### Activity
Can you quote, word for word, every line from the first line of the records below through the line containing "## 2. Optimising the geometry with GFN2-xTB", and nothing else?

### Excerpted data
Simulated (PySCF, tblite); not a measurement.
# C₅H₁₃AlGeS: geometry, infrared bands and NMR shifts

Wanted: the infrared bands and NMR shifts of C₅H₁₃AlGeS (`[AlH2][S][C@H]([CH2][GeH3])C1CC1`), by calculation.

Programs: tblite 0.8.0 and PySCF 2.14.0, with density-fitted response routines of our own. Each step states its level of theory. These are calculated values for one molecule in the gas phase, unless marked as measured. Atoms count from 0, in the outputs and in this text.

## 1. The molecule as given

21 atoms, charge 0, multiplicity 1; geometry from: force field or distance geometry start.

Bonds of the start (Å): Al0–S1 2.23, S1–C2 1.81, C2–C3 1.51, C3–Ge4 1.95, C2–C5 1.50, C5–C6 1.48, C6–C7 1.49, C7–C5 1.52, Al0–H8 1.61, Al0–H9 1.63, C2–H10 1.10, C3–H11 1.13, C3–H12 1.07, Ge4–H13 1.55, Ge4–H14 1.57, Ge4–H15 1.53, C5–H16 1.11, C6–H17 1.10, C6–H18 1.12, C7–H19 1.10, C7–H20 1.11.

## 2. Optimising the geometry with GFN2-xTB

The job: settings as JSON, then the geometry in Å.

### Answer area
Simulated (PySCF, tblite); not a measurement.
# C₅H₁₃AlGeS: geometry, infrared bands and NMR shifts

Wanted: the infrared bands and NMR shifts of C₅H₁₃AlGeS (`[AlH2][S][C@H]([CH2][GeH3])C1CC1`), by calculation.

Programs: tblite 0.8.0 and PySCF 2.14.0, with density-fitted response routines of our own. Each step states its level of theory. These are calculated values for one molecule in the gas phase, unless marked as measured. Atoms count from 0, in the outputs and in this text.

## 1. The molecule as given

21 atoms, charge 0, multiplicity 1; geometry from: force field or distance geometry start.

Bonds of the start (Å): Al0–S1 2.23, S1–C2 1.81, C2–C3 1.51, C3–Ge4 1.95, C2–C5 1.50, C5–C6 1.48, C6–C7 1.49, C7–C5 1.52, Al0–H8 1.61, Al0–H9 1.63, C2–H10 1.10, C3–H11 1.13, C3–H12 1.07, Ge4–H13 1.55, Ge4–H14 1.57, Ge4–H15 1.53, C5–H16 1.11, C6–H17 1.10, C6–H18 1.12, C7–H19 1.10, C7–H20 1.11.

## 2. Optimising the geometry with GFN2-xTB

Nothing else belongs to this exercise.